(Beginning of Data provided)

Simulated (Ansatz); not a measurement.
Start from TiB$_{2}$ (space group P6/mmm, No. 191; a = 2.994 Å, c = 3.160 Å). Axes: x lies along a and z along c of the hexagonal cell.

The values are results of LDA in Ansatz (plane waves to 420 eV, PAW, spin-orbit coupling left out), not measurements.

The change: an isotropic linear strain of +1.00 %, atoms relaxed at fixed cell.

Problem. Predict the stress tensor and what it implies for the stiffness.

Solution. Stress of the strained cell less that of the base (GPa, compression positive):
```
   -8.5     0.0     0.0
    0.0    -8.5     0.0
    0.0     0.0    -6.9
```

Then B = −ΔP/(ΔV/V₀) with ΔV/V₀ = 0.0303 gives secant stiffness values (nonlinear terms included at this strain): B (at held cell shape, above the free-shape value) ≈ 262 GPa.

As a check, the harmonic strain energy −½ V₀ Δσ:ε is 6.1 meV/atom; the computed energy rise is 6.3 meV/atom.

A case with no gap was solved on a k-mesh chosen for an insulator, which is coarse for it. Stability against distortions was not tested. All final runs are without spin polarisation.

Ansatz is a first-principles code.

(End of Data provided)

_Work item_: All the data above must be copied again. Leave nothing out.

_Reply_:
Simulated (Ansatz); not a measurement.
Start from TiB$_{2}$ (space group P6/mmm, No. 191; a = 2.994 Å, c = 3.160 Å). Axes: x lies along a and z along c of the hexagonal cell.

The values are results of LDA in Ansatz (plane waves to 420 eV, PAW, spin-orbit coupling left out), not measurements.

The change: an isotropic linear strain of +1.00 %, atoms relaxed at fixed cell.

Problem. Predict the stress tensor and what it implies for the stiffness.

Solution. Stress of the strained cell less that of the base (GPa, compression positive):
```
   -8.5     0.0     0.0
    0.0    -8.5     0.0
    0.0     0.0    -6.9
```

Then B = −ΔP/(ΔV/V₀) with ΔV/V₀ = 0.0303 gives secant stiffness values (nonlinear terms included at this strain): B (at held cell shape, above the free-shape value) ≈ 262 GPa.

As a check, the harmonic strain energy −½ V₀ Δσ:ε is 6.1 meV/atom; the computed energy rise is 6.3 meV/atom.

A case with no gap was solved on a k-mesh chosen for an insulator, which is coarse for it. Stability against distortions was not tested. All final runs are without spin polarisation.

Ansatz is a first-principles code.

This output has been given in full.